Action item: Line by line, copy all of the data exactly.

+++++

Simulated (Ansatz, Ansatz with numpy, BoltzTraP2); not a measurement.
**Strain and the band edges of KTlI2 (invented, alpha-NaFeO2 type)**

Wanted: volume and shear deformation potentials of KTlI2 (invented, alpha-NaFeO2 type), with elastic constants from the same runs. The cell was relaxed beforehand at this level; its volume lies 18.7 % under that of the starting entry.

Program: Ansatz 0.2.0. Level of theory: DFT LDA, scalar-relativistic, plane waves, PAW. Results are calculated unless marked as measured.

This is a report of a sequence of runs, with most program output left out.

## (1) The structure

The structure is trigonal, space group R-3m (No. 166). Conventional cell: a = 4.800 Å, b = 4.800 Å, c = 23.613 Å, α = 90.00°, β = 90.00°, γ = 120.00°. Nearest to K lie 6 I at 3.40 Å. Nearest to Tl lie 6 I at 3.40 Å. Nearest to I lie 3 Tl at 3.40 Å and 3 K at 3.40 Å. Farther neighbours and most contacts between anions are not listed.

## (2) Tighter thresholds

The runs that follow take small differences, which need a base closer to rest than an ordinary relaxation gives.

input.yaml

+++++

Answer area:
Simulated (Ansatz, Ansatz with numpy, BoltzTraP2); not a measurement.
**Strain and the band edges of KTlI2 (invented, alpha-NaFeO2 type)**

Wanted: volume and shear deformation potentials of KTlI2 (invented, alpha-NaFeO2 type), with elastic constants from the same runs. The cell was relaxed beforehand at this level; its volume lies 18.7 % under that of the starting entry.

Program: Ansatz 0.2.0. Level of theory: DFT LDA, scalar-relativistic, plane waves, PAW. Results are calculated unless marked as measured.

This is a report of a sequence of runs, with most program output left out.

## (1) The structure

The structure is trigonal, space group R-3m (No. 166). Conventional cell: a = 4.800 Å, b = 4.800 Å, c = 23.613 Å, α = 90.00°, β = 90.00°, γ = 120.00°. Nearest to K lie 6 I at 3.40 Å. Nearest to Tl lie 6 I at 3.40 Å. Nearest to I lie 3 Tl at 3.40 Å and 3 K at 3.40 Å. Farther neighbours and most contacts between anions are not listed.

## (2) Tighter thresholds

The runs that follow take small differences, which need a base closer to rest than an ordinary relaxation gives.

input.yaml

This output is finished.